- [WORK ORDER]:
The output is to match the entries below character for character.

☆ ☆ ☆ ☆ ☆ ☆ ☆

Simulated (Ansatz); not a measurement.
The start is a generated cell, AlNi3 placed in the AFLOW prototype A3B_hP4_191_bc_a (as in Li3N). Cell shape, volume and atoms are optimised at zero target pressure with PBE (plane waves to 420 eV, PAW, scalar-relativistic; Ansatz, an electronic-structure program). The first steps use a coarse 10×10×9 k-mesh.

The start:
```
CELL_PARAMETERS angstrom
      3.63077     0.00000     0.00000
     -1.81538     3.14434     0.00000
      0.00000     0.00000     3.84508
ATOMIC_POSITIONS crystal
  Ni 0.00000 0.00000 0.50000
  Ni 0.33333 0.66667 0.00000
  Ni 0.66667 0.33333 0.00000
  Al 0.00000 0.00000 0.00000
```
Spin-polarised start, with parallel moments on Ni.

☆ ☆ ☆ ☆ ☆ ☆ ☆

- [WRITTEN ANSWER]:
Simulated (Ansatz); not a measurement.
The start is a generated cell, AlNi3 placed in the AFLOW prototype A3B_hP4_191_bc_a (as in Li3N). Cell shape, volume and atoms are optimised at zero target pressure with PBE (plane waves to 420 eV, PAW, scalar-relativistic; Ansatz, an electronic-structure program). The first steps use a coarse 10×10×9 k-mesh.

The start:
```
CELL_PARAMETERS angstrom
      3.63077     0.00000     0.00000
     -1.81538     3.14434     0.00000
      0.00000     0.00000     3.84508
ATOMIC_POSITIONS crystal
  Ni 0.00000 0.00000 0.50000
  Ni 0.33333 0.66667 0.00000
  Ni 0.66667 0.33333 0.00000
  Al 0.00000 0.00000 0.00000
```
Spin-polarised start, with parallel moments on Ni.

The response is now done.